> [ACTIVITY] The whole listing should be given back without any alteration.

> [RECORD SET]
□ □ □

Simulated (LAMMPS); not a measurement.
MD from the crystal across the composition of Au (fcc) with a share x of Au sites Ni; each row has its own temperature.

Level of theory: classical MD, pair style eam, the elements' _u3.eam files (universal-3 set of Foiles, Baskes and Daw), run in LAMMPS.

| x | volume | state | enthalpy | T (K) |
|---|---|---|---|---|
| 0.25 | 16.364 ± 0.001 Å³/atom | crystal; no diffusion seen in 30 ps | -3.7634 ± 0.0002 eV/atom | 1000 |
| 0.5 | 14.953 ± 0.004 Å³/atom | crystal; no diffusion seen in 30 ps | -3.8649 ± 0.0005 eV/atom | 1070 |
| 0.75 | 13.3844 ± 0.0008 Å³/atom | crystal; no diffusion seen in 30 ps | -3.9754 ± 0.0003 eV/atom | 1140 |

□ □ □

> [EXERCISE SOLUTION]
Simulated (LAMMPS); not a measurement.
MD from the crystal across the composition of Au (fcc) with a share x of Au sites Ni; each row has its own temperature.

Level of theory: classical MD, pair style eam, the elements' _u3.eam files (universal-3 set of Foiles, Baskes and Daw), run in LAMMPS.

| x | volume | state | enthalpy | T (K) |
|---|---|---|---|---|
| 0.25 | 16.364 ± 0.001 Å³/atom | crystal; no diffusion seen in 30 ps | -3.7634 ± 0.0002 eV/atom | 1000 |
| 0.5 | 14.953 ± 0.004 Å³/atom | crystal; no diffusion seen in 30 ps | -3.8649 ± 0.0005 eV/atom | 1070 |
| 0.75 | 13.3844 ± 0.0008 Å³/atom | crystal; no diffusion seen in 30 ps | -3.9754 ± 0.0003 eV/atom | 1140 |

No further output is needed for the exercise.